> [ENTRIES SUPPLIED]
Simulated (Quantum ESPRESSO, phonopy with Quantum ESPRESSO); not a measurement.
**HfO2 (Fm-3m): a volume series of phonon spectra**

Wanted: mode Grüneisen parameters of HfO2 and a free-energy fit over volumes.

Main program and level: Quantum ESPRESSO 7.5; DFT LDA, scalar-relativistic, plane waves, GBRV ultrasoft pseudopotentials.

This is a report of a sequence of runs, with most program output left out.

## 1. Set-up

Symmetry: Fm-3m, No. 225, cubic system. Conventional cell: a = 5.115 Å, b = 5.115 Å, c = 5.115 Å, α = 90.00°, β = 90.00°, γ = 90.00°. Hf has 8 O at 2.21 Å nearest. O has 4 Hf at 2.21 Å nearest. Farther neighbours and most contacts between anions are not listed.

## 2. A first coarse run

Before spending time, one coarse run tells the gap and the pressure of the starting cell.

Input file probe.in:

> [WORK INSTRUCTION] All that is needed is the opening run of the data, given again exactly: please include every line from the first through the line with "Before spending time, one", both ends kept.

> [WRITTEN RESPONSE]
Simulated (Quantum ESPRESSO, phonopy with Quantum ESPRESSO); not a measurement.
**HfO2 (Fm-3m): a volume series of phonon spectra**

Wanted: mode Grüneisen parameters of HfO2 and a free-energy fit over volumes.

Main program and level: Quantum ESPRESSO 7.5; DFT LDA, scalar-relativistic, plane waves, GBRV ultrasoft pseudopotentials.

This is a report of a sequence of runs, with most program output left out.

## 1. Set-up

Symmetry: Fm-3m, No. 225, cubic system. Conventional cell: a = 5.115 Å, b = 5.115 Å, c = 5.115 Å, α = 90.00°, β = 90.00°, γ = 90.00°. Hf has 8 O at 2.21 Å nearest. O has 4 Hf at 2.21 Å nearest. Farther neighbours and most contacts between anions are not listed.

## 2. A first coarse run

Before spending time, one coarse run tells the gap and the pressure of the starting cell.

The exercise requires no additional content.